↓

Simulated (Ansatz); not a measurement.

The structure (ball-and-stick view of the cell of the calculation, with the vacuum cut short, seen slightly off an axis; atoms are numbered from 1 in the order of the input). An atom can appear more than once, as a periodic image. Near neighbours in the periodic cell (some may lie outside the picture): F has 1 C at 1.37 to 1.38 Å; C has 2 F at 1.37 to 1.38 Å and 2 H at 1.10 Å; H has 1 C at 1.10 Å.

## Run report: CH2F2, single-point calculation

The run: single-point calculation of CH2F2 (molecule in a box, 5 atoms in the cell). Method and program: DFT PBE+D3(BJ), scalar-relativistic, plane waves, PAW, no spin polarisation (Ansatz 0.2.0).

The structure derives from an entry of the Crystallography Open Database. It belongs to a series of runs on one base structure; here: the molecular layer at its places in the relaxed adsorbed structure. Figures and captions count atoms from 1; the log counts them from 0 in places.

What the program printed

↑

→ Work task: Copy the lines from the start of the data verbatim, stopping after the line containing "The run: single-point".

→ Exercise answer:
Simulated (Ansatz); not a measurement.

The structure (ball-and-stick view of the cell of the calculation, with the vacuum cut short, seen slightly off an axis; atoms are numbered from 1 in the order of the input). An atom can appear more than once, as a periodic image. Near neighbours in the periodic cell (some may lie outside the picture): F has 1 C at 1.37 to 1.38 Å; C has 2 F at 1.37 to 1.38 Å and 2 H at 1.10 Å; H has 1 C at 1.10 Å.

## Run report: CH2F2, single-point calculation

The run: single-point calculation of CH2F2 (molecule in a box, 5 atoms in the cell). Method and program: DFT PBE+D3(BJ), scalar-relativistic, plane waves, PAW, no spin polarisation (Ansatz 0.2.0).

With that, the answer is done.